__WORK INSTRUCTION__:
Reproduce the records below exactly, with nothing altered.

━━ EXTRACTED MATERIAL

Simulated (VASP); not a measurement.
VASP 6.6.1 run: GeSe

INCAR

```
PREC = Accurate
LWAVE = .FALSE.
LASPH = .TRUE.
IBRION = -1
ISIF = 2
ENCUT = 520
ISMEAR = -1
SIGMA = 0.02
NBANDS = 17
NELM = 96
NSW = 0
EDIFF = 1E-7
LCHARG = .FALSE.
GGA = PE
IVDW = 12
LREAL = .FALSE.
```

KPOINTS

━━━━

__WRITTEN SOLUTION__:
Simulated (VASP); not a measurement.
VASP 6.6.1 run: GeSe

INCAR

```
PREC = Accurate
LWAVE = .FALSE.
LASPH = .TRUE.
IBRION = -1
ISIF = 2
ENCUT = 520
ISMEAR = -1
SIGMA = 0.02
NBANDS = 17
NELM = 96
NSW = 0
EDIFF = 1E-7
LCHARG = .FALSE.
GGA = PE
IVDW = 12
LREAL = .FALSE.
```

KPOINTS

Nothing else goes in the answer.